** GIVEN INFORMATION follows **
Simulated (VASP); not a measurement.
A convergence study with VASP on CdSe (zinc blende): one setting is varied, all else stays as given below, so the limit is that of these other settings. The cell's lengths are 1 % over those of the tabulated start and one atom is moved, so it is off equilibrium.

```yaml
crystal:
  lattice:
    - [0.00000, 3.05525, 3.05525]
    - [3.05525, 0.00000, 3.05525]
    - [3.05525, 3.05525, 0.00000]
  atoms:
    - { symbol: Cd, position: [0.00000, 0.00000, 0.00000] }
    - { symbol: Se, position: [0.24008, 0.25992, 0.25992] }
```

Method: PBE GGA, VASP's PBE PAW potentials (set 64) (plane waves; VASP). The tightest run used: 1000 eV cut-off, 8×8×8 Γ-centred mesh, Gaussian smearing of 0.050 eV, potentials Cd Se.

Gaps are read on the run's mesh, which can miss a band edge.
** End of GIVEN INFORMATION **

## EXERCISE
Repeat the data exactly. Leave nothing out.

## EXERCISE OUTPUT
Simulated (VASP); not a measurement.
A convergence study with VASP on CdSe (zinc blende): one setting is varied, all else stays as given below, so the limit is that of these other settings. The cell's lengths are 1 % over those of the tabulated start and one atom is moved, so it is off equilibrium.

```yaml
crystal:
  lattice:
    - [0.00000, 3.05525, 3.05525]
    - [3.05525, 0.00000, 3.05525]
    - [3.05525, 3.05525, 0.00000]
  atoms:
    - { symbol: Cd, position: [0.00000, 0.00000, 0.00000] }
    - { symbol: Se, position: [0.24008, 0.25992, 0.25992] }
```

Method: PBE GGA, VASP's PBE PAW potentials (set 64) (plane waves; VASP). The tightest run used: 1000 eV cut-off, 8×8×8 Γ-centred mesh, Gaussian smearing of 0.050 eV, potentials Cd Se.

Gaps are read on the run's mesh, which can miss a band edge.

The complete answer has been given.